▶ [Work request] Take the data from its first line. Print each line exactly until the line containing "Y is run at" has been printed too.

▶ [Data provided]
◇ ◇ ◇ ◇

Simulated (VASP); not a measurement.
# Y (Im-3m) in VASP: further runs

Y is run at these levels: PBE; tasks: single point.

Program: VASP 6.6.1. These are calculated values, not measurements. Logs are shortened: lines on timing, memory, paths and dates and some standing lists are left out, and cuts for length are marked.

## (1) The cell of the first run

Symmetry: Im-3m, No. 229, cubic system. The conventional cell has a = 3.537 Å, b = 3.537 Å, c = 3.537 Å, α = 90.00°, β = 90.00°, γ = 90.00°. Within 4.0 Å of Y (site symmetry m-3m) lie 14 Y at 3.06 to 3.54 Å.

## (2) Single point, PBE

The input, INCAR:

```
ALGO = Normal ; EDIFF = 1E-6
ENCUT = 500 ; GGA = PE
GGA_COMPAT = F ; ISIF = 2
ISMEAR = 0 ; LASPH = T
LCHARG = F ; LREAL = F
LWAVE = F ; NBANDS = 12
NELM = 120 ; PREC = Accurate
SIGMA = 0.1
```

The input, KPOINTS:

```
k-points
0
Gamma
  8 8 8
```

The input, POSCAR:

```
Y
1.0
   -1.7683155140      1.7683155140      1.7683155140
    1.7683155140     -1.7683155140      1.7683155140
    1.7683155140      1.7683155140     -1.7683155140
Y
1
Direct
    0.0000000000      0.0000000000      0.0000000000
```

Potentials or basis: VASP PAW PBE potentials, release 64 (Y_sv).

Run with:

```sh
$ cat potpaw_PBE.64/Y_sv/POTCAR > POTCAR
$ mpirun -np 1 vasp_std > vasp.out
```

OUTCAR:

◇ ◇ ◇ ◇

▶ [Task result]
Simulated (VASP); not a measurement.
# Y (Im-3m) in VASP: further runs

Y is run at these levels: PBE; tasks: single point.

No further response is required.